__WORK ORDER__
Could you repeat all of the entries below, character for character?

__EXCERPTED RECORDS__
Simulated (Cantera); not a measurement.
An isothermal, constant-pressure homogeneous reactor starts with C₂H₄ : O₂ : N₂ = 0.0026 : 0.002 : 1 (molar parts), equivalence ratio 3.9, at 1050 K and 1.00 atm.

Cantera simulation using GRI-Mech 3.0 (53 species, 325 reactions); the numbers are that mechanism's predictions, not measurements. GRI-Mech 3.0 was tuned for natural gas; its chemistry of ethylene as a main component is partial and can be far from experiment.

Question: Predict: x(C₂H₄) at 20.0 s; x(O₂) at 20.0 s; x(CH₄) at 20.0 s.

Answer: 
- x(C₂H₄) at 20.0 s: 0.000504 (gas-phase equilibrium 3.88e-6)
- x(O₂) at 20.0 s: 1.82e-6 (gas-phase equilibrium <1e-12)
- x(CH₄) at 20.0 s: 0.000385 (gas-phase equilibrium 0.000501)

__TASK ANSWER__
Simulated (Cantera); not a measurement.
An isothermal, constant-pressure homogeneous reactor starts with C₂H₄ : O₂ : N₂ = 0.0026 : 0.002 : 1 (molar parts), equivalence ratio 3.9, at 1050 K and 1.00 atm.

Cantera simulation using GRI-Mech 3.0 (53 species, 325 reactions); the numbers are that mechanism's predictions, not measurements. GRI-Mech 3.0 was tuned for natural gas; its chemistry of ethylene as a main component is partial and can be far from experiment.

Question: Predict: x(C₂H₄) at 20.0 s; x(O₂) at 20.0 s; x(CH₄) at 20.0 s.

Answer: 
- x(C₂H₄) at 20.0 s: 0.000504 (gas-phase equilibrium 3.88e-6)
- x(O₂) at 20.0 s: 1.82e-6 (gas-phase equilibrium <1e-12)
- x(CH₄) at 20.0 s: 0.000385 (gas-phase equilibrium 0.000501)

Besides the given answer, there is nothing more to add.